========
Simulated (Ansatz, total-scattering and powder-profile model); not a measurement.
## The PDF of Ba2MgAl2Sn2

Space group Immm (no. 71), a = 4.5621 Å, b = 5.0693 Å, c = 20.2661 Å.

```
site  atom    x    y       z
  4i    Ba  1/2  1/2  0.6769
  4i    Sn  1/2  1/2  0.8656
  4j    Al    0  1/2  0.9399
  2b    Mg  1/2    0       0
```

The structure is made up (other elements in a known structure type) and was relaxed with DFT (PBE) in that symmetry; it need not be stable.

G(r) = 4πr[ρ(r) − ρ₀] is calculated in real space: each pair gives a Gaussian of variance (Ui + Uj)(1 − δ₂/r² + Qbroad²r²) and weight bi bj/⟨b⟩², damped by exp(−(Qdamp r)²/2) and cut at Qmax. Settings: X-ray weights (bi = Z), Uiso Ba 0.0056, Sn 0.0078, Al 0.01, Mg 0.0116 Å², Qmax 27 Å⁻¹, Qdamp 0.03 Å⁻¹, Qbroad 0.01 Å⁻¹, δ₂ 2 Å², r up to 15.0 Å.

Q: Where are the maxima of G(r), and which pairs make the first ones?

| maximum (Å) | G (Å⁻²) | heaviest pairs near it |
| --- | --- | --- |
========

• _Assigned task_: Set the entries down again exactly, beginning with their first line and ending with the line that contains "pairs near it |"; omit all other lines.

• _Answer box_:
Simulated (Ansatz, total-scattering and powder-profile model); not a measurement.
## The PDF of Ba2MgAl2Sn2

Space group Immm (no. 71), a = 4.5621 Å, b = 5.0693 Å, c = 20.2661 Å.

```
site  atom    x    y       z
  4i    Ba  1/2  1/2  0.6769
  4i    Sn  1/2  1/2  0.8656
  4j    Al    0  1/2  0.9399
  2b    Mg  1/2    0       0
```

The structure is made up (other elements in a known structure type) and was relaxed with DFT (PBE) in that symmetry; it need not be stable.

G(r) = 4πr[ρ(r) − ρ₀] is calculated in real space: each pair gives a Gaussian of variance (Ui + Uj)(1 − δ₂/r² + Qbroad²r²) and weight bi bj/⟨b⟩², damped by exp(−(Qdamp r)²/2) and cut at Qmax. Settings: X-ray weights (bi = Z), Uiso Ba 0.0056, Sn 0.0078, Al 0.01, Mg 0.0116 Å², Qmax 27 Å⁻¹, Qdamp 0.03 Å⁻¹, Qbroad 0.01 Å⁻¹, δ₂ 2 Å², r up to 15.0 Å.

Q: Where are the maxima of G(r), and which pairs make the first ones?

| maximum (Å) | G (Å⁻²) | heaviest pairs near it |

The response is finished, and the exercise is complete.